- Required action
From the data underneath, reproduce exactly the stretch that begins at the line with "Each row applies" and ends after the line with "0.16 | 0.00 |".

- Supplied data
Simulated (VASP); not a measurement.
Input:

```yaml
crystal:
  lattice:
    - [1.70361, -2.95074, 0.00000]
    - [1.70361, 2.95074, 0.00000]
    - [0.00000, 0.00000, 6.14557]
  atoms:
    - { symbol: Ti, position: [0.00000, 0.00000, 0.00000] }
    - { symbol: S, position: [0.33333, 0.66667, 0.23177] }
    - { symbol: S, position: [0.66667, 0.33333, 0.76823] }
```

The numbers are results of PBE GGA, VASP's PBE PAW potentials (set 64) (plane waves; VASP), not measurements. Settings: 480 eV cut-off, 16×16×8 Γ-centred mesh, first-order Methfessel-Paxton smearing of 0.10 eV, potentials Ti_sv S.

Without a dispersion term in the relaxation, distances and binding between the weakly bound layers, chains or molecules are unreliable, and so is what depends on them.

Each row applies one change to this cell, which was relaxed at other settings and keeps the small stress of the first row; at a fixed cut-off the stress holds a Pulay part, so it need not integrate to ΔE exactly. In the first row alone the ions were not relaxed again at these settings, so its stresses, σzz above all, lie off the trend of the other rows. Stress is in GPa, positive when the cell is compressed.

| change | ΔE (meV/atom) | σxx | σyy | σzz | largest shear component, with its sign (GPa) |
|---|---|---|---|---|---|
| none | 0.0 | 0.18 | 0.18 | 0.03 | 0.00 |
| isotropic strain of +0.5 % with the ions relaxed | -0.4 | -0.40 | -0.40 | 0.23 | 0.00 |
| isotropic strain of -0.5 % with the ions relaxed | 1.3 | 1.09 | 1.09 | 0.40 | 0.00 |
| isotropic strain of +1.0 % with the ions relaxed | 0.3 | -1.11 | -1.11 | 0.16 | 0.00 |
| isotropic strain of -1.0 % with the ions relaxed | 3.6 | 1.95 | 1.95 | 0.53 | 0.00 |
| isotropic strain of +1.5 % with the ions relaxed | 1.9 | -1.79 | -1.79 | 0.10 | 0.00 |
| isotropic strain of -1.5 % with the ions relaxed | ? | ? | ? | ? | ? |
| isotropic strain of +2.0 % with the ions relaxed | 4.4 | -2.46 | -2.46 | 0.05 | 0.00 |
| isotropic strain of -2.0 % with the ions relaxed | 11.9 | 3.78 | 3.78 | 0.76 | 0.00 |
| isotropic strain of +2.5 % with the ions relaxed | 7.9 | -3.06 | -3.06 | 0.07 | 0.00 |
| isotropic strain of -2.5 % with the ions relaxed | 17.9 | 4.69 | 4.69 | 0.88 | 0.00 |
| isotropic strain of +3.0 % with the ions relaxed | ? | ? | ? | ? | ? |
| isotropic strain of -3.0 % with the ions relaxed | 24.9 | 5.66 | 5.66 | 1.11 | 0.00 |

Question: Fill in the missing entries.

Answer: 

- Worked solution
Each row applies one change to this cell, which was relaxed at other settings and keeps the small stress of the first row; at a fixed cut-off the stress holds a Pulay part, so it need not integrate to ΔE exactly. In the first row alone the ions were not relaxed again at these settings, so its stresses, σzz above all, lie off the trend of the other rows. Stress is in GPa, positive when the cell is compressed.

| change | ΔE (meV/atom) | σxx | σyy | σzz | largest shear component, with its sign (GPa) |
|---|---|---|---|---|---|
| none | 0.0 | 0.18 | 0.18 | 0.03 | 0.00 |
| isotropic strain of +0.5 % with the ions relaxed | -0.4 | -0.40 | -0.40 | 0.23 | 0.00 |
| isotropic strain of -0.5 % with the ions relaxed | 1.3 | 1.09 | 1.09 | 0.40 | 0.00 |
| isotropic strain of +1.0 % with the ions relaxed | 0.3 | -1.11 | -1.11 | 0.16 | 0.00 |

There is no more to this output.